Information supplied:
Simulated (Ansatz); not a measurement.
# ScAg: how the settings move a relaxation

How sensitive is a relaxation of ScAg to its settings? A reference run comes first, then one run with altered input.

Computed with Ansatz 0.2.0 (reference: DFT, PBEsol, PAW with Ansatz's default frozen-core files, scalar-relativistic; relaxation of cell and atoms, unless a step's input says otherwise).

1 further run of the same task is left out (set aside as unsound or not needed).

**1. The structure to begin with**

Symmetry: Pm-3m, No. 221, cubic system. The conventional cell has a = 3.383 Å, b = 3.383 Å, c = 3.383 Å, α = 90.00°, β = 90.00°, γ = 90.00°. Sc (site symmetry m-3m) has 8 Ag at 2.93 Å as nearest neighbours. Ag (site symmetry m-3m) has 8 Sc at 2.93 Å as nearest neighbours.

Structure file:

Work task: All records above are to be returned exactly as given.

Your solution:
Simulated (Ansatz); not a measurement.
# ScAg: how the settings move a relaxation

How sensitive is a relaxation of ScAg to its settings? A reference run comes first, then one run with altered input.

Computed with Ansatz 0.2.0 (reference: DFT, PBEsol, PAW with Ansatz's default frozen-core files, scalar-relativistic; relaxation of cell and atoms, unless a step's input says otherwise).

1 further run of the same task is left out (set aside as unsound or not needed).

**1. The structure to begin with**

Symmetry: Pm-3m, No. 221, cubic system. The conventional cell has a = 3.383 Å, b = 3.383 Å, c = 3.383 Å, α = 90.00°, β = 90.00°, γ = 90.00°. Sc (site symmetry m-3m) has 8 Ag at 2.93 Å as nearest neighbours. Ag (site symmetry m-3m) has 8 Sc at 2.93 Å as nearest neighbours.

Structure file:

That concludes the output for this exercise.